> EXTRACTED ENTRIES
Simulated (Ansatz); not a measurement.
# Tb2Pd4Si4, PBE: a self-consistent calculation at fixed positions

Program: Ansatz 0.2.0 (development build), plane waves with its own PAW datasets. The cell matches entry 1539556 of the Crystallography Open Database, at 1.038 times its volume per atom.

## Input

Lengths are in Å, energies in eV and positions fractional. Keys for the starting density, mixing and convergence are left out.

> ASSIGNMENT
Your answer must be the complete listing, retyped exactly.

> RESPONSE
Simulated (Ansatz); not a measurement.
# Tb2Pd4Si4, PBE: a self-consistent calculation at fixed positions

Program: Ansatz 0.2.0 (development build), plane waves with its own PAW datasets. The cell matches entry 1539556 of the Crystallography Open Database, at 1.038 times its volume per atom.

## Input

Lengths are in Å, energies in eV and positions fractional. Keys for the starting density, mixing and convergence are left out.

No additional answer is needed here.